_WORK ITEM_: Would it be possible to reproduce every entry exactly, please?

_PROVIDED INFORMATION_:

════════

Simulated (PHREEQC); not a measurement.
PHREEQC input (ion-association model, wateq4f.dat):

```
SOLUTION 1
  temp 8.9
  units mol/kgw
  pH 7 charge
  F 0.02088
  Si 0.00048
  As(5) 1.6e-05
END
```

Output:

════════

_WRITTEN ANSWER_:
Simulated (PHREEQC); not a measurement.
PHREEQC input (ion-association model, wateq4f.dat):

```
SOLUTION 1
  temp 8.9
  units mol/kgw
  pH 7 charge
  F 0.02088
  Si 0.00048
  As(5) 1.6e-05
END
```

Output:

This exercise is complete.